◆ **Action item**: Copy exactly the lines of the data below that run from the line holding "Main program and" through the line holding "### Step 1. The structure", both ends included.

[Supplied material — start]

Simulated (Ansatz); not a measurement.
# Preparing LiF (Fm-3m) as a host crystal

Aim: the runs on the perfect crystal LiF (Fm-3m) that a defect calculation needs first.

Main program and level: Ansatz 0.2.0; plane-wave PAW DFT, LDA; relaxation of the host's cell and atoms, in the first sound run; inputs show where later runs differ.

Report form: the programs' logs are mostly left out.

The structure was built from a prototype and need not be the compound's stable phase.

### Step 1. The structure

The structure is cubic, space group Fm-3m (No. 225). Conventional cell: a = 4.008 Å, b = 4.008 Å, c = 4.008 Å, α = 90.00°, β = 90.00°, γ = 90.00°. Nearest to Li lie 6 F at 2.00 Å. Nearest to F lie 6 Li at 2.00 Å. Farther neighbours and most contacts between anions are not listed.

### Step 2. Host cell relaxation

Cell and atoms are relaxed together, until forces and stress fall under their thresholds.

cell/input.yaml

[Supplied material — finish]

◆ **Task output**:
Main program and level: Ansatz 0.2.0; plane-wave PAW DFT, LDA; relaxation of the host's cell and atoms, in the first sound run; inputs show where later runs differ.

Report form: the programs' logs are mostly left out.

The structure was built from a prototype and need not be the compound's stable phase.

### Step 1. The structure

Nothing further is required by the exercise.